● **Assigned task**:
Extract precisely the lines of the entries below, from the first line through the line containing "Quantum ESPRESSO, Wannier90 and".

● **Source information**:
# # # # # # #
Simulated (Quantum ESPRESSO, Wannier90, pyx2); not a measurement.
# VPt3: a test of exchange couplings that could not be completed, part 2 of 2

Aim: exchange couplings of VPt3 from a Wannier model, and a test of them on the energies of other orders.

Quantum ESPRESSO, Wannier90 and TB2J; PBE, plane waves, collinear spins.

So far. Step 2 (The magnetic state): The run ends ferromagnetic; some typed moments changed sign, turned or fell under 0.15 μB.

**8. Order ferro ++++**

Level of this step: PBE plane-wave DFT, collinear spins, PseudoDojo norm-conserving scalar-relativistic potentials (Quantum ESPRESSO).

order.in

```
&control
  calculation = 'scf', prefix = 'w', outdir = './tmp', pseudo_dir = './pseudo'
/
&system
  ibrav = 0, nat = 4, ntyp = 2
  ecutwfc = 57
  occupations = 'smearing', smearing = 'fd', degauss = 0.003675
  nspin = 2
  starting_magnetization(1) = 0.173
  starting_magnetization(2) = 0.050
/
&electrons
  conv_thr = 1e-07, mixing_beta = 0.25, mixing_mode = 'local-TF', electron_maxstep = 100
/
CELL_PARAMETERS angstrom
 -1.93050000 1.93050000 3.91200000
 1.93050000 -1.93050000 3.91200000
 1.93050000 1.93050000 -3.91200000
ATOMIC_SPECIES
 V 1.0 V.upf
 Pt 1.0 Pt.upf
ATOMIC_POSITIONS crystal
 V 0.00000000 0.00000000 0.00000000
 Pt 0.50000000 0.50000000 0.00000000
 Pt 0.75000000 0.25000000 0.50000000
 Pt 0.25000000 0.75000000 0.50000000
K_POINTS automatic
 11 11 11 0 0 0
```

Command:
# # # # # # #

● **Response area**:
Simulated (Quantum ESPRESSO, Wannier90, pyx2); not a measurement.
# VPt3: a test of exchange couplings that could not be completed, part 2 of 2

Aim: exchange couplings of VPt3 from a Wannier model, and a test of them on the energies of other orders.

Quantum ESPRESSO, Wannier90 and TB2J; PBE, plane waves, collinear spins.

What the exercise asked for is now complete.